──────── Data extract

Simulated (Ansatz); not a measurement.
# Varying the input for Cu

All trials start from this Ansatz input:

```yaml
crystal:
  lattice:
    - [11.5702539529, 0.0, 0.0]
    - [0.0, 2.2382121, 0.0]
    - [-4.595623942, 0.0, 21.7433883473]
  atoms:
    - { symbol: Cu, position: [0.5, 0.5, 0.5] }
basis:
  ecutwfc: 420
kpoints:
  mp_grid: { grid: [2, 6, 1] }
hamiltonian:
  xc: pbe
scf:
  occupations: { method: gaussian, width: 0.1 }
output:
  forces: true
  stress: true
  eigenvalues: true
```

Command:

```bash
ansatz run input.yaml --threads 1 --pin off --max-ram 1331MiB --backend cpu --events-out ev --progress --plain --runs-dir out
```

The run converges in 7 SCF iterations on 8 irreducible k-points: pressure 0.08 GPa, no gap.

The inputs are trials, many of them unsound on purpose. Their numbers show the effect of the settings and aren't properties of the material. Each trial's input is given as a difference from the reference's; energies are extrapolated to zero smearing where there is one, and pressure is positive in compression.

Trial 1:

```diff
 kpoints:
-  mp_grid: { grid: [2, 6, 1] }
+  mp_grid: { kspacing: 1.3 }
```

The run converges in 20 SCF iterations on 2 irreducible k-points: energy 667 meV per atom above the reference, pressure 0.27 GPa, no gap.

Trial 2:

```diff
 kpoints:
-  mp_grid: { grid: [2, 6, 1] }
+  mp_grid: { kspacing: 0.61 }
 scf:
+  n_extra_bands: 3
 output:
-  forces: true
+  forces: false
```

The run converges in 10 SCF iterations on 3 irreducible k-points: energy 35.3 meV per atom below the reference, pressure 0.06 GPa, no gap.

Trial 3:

────────────────

Every line from the start of the material above through the line that contains "The run converges in 10" must be written out exactly, with both ends included.

_Task solution_
Simulated (Ansatz); not a measurement.
# Varying the input for Cu

All trials start from this Ansatz input:

```yaml
crystal:
  lattice:
    - [11.5702539529, 0.0, 0.0]
    - [0.0, 2.2382121, 0.0]
    - [-4.595623942, 0.0, 21.7433883473]
  atoms:
    - { symbol: Cu, position: [0.5, 0.5, 0.5] }
basis:
  ecutwfc: 420
kpoints:
  mp_grid: { grid: [2, 6, 1] }
hamiltonian:
  xc: pbe
scf:
  occupations: { method: gaussian, width: 0.1 }
output:
  forces: true
  stress: true
  eigenvalues: true
```

Command:

```bash
ansatz run input.yaml --threads 1 --pin off --max-ram 1331MiB --backend cpu --events-out ev --progress --plain --runs-dir out
```

The run converges in 7 SCF iterations on 8 irreducible k-points: pressure 0.08 GPa, no gap.

The inputs are trials, many of them unsound on purpose. Their numbers show the effect of the settings and aren't properties of the material. Each trial's input is given as a difference from the reference's; energies are extrapolated to zero smearing where there is one, and pressure is positive in compression.

Trial 1:

```diff
 kpoints:
-  mp_grid: { grid: [2, 6, 1] }
+  mp_grid: { kspacing: 1.3 }
```

The run converges in 20 SCF iterations on 2 irreducible k-points: energy 667 meV per atom above the reference, pressure 0.27 GPa, no gap.

Trial 2:

```diff
 kpoints:
-  mp_grid: { grid: [2, 6, 1] }
+  mp_grid: { kspacing: 0.61 }
 scf:
+  n_extra_bands: 3
 output:
-  forces: true
+  forces: false
```

The run converges in 10 SCF iterations on 3 irreducible k-points: energy 35.3 meV per atom below the reference, pressure 0.06 GPa, no gap.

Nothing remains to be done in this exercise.